◆ ASSIGNED TASK: Both the line containing "# DyN, r2SCAN" and the line containing "Program: Ansatz 0.2.0" belong to the span. Output exactly that span from the listing below, and nothing outside it.

==*==
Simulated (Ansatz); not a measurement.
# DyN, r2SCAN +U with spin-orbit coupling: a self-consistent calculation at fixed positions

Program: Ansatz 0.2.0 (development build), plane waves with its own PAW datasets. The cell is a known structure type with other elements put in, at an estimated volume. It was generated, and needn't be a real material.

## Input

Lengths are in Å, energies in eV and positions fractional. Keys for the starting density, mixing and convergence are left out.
==*==

◆ YOUR SOLUTION:
# DyN, r2SCAN +U with spin-orbit coupling: a self-consistent calculation at fixed positions

Program: Ansatz 0.2.0 (development build), plane waves with its own PAW datasets. The cell is a known structure type with other elements put in, at an estimated volume. It was generated, and needn't be a real material.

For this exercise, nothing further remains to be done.